**Assignment**
Starting at the first line of the listing below and ending at the line with "This is the r²SCAN-relaxed structure.", copy each line exactly.

BEGIN Dataset records

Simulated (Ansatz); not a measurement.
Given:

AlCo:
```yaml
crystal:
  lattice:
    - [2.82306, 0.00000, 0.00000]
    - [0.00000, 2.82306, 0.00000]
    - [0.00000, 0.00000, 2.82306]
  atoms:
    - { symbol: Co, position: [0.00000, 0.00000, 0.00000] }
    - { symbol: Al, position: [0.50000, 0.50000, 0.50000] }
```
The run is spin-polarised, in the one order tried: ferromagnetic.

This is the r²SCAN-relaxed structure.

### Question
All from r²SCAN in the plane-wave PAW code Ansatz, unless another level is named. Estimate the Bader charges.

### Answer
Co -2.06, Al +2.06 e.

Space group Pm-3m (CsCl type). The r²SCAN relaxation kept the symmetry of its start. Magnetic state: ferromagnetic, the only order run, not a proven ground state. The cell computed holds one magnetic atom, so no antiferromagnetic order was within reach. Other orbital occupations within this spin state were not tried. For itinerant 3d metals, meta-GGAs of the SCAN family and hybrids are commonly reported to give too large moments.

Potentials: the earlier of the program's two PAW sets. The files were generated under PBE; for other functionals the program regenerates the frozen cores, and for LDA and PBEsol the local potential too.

END Dataset records

**Written response**
Simulated (Ansatz); not a measurement.
Given:

AlCo:
```yaml
crystal:
  lattice:
    - [2.82306, 0.00000, 0.00000]
    - [0.00000, 2.82306, 0.00000]
    - [0.00000, 0.00000, 2.82306]
  atoms:
    - { symbol: Co, position: [0.00000, 0.00000, 0.00000] }
    - { symbol: Al, position: [0.50000, 0.50000, 0.50000] }
```
The run is spin-polarised, in the one order tried: ferromagnetic.

This is the r²SCAN-relaxed structure.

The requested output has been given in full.